* _RECORDS SUPPLIED_
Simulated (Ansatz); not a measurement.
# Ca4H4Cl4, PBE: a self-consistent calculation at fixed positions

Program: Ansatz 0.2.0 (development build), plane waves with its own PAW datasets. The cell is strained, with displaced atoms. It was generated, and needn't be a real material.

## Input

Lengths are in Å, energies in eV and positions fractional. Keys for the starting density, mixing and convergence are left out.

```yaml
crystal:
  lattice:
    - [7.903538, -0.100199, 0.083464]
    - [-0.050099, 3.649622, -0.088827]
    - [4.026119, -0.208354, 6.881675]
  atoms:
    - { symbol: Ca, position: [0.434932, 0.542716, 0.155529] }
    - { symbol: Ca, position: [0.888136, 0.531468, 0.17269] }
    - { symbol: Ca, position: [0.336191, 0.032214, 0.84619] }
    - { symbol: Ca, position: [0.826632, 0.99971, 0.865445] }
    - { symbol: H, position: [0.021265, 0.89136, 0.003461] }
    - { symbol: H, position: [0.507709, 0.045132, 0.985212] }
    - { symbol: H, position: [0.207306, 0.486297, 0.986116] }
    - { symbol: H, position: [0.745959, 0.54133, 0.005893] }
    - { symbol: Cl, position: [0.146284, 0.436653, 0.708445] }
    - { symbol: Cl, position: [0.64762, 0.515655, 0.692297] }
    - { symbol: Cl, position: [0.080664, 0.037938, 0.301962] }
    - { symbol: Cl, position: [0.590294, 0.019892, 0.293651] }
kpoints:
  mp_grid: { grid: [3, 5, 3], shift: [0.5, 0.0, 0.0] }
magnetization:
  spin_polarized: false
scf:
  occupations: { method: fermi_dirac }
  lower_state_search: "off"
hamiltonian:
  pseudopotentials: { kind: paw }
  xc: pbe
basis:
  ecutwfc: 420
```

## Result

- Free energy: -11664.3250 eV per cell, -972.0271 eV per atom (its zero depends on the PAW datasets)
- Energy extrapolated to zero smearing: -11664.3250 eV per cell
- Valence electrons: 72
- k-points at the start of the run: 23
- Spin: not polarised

* _REQUIREMENT_
Return the span of lines in the data above that opens at the line with "- Energy extrapolated" and closes at the line with "- k-points at the start of the run: 23", exactly, ends included, nothing else.

* _TASK SOLUTION_
- Energy extrapolated to zero smearing: -11664.3250 eV per cell
- Valence electrons: 72
- k-points at the start of the run: 23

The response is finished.